# WORK TASK
Exactly as written, copy the lines of the data below from the first through the one containing "A: As far as".

[Start of Attachment]
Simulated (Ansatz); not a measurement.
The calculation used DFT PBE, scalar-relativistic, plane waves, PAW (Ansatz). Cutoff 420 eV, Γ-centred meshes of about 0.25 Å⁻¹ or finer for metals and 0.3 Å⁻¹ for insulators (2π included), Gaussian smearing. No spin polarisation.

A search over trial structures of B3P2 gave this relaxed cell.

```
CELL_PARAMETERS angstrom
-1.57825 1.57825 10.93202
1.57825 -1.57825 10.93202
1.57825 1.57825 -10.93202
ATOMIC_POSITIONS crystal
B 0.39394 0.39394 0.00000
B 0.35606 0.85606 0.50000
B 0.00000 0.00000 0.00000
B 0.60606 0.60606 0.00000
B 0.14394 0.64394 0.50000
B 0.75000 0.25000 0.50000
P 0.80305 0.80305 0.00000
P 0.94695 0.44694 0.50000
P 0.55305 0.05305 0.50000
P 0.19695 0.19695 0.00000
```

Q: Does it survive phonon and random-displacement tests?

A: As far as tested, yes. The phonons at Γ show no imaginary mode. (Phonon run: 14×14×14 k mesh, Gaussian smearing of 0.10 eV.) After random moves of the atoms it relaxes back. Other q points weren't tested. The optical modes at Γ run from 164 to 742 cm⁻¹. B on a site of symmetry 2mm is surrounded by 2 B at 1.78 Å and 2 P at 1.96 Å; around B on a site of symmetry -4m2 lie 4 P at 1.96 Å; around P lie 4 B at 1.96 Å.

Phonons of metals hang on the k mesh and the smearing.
[End of Attachment]

# TASK SOLUTION
Simulated (Ansatz); not a measurement.
The calculation used DFT PBE, scalar-relativistic, plane waves, PAW (Ansatz). Cutoff 420 eV, Γ-centred meshes of about 0.25 Å⁻¹ or finer for metals and 0.3 Å⁻¹ for insulators (2π included), Gaussian smearing. No spin polarisation.

A search over trial structures of B3P2 gave this relaxed cell.

```
CELL_PARAMETERS angstrom
-1.57825 1.57825 10.93202
1.57825 -1.57825 10.93202
1.57825 1.57825 -10.93202
ATOMIC_POSITIONS crystal
B 0.39394 0.39394 0.00000
B 0.35606 0.85606 0.50000
B 0.00000 0.00000 0.00000
B 0.60606 0.60606 0.00000
B 0.14394 0.64394 0.50000
B 0.75000 0.25000 0.50000
P 0.80305 0.80305 0.00000
P 0.94695 0.44694 0.50000
P 0.55305 0.05305 0.50000
P 0.19695 0.19695 0.00000
```

Q: Does it survive phonon and random-displacement tests?

A: As far as tested, yes. The phonons at Γ show no imaginary mode. (Phonon run: 14×14×14 k mesh, Gaussian smearing of 0.10 eV.) After random moves of the atoms it relaxes back. Other q points weren't tested. The optical modes at Γ run from 164 to 742 cm⁻¹. B on a site of symmetry 2mm is surrounded by 2 B at 1.78 Å and 2 P at 1.96 Å; around B on a site of symmetry -4m2 lie 4 P at 1.96 Å; around P lie 4 B at 1.96 Å.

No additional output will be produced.